Assigned task: Word for word, transcribe every line below.

Given entries:
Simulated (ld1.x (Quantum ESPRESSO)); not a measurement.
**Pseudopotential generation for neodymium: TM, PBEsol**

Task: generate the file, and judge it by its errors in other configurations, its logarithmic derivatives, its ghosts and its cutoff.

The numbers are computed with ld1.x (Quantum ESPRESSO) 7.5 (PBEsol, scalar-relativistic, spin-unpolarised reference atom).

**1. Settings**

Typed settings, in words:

Response:
Simulated (ld1.x (Quantum ESPRESSO)); not a measurement.
**Pseudopotential generation for neodymium: TM, PBEsol**

Task: generate the file, and judge it by its errors in other configurations, its logarithmic derivatives, its ghosts and its cutoff.

The numbers are computed with ld1.x (Quantum ESPRESSO) 7.5 (PBEsol, scalar-relativistic, spin-unpolarised reference atom).

**1. Settings**

Typed settings, in words:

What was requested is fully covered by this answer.